→ PROVIDED INFORMATION:
============================================================

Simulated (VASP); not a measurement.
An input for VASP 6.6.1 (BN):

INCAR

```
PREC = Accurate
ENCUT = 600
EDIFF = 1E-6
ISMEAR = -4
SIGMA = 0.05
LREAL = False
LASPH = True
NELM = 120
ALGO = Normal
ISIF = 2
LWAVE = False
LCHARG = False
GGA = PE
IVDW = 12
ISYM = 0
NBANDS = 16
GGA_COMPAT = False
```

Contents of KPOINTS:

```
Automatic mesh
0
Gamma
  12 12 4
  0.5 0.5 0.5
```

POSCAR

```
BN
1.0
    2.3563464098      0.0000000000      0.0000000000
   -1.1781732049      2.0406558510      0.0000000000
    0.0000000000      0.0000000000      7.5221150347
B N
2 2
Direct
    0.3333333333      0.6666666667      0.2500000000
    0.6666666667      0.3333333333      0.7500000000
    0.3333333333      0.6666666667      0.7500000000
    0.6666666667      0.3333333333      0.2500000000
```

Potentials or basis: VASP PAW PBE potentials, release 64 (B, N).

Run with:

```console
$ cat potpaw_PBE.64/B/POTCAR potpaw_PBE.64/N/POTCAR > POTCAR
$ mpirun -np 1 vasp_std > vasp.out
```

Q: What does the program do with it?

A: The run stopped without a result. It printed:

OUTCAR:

============================================================

→ REQUIREMENT:
What is needed is every line from the beginning of the data up to and including the line with "A: The run stopped", given again word for word.

→ RESPONSE BOX:
Simulated (VASP); not a measurement.
An input for VASP 6.6.1 (BN):

INCAR

```
PREC = Accurate
ENCUT = 600
EDIFF = 1E-6
ISMEAR = -4
SIGMA = 0.05
LREAL = False
LASPH = True
NELM = 120
ALGO = Normal
ISIF = 2
LWAVE = False
LCHARG = False
GGA = PE
IVDW = 12
ISYM = 0
NBANDS = 16
GGA_COMPAT = False
```

Contents of KPOINTS:

```
Automatic mesh
0
Gamma
  12 12 4
  0.5 0.5 0.5
```

POSCAR

```
BN
1.0
    2.3563464098      0.0000000000      0.0000000000
   -1.1781732049      2.0406558510      0.0000000000
    0.0000000000      0.0000000000      7.5221150347
B N
2 2
Direct
    0.3333333333      0.6666666667      0.2500000000
    0.6666666667      0.3333333333      0.7500000000
    0.3333333333      0.6666666667      0.7500000000
    0.6666666667      0.3333333333      0.2500000000
```

Potentials or basis: VASP PAW PBE potentials, release 64 (B, N).

Run with:

```console
$ cat potpaw_PBE.64/B/POTCAR potpaw_PBE.64/N/POTCAR > POTCAR
$ mpirun -np 1 vasp_std > vasp.out
```

Q: What does the program do with it?

A: The run stopped without a result. It printed:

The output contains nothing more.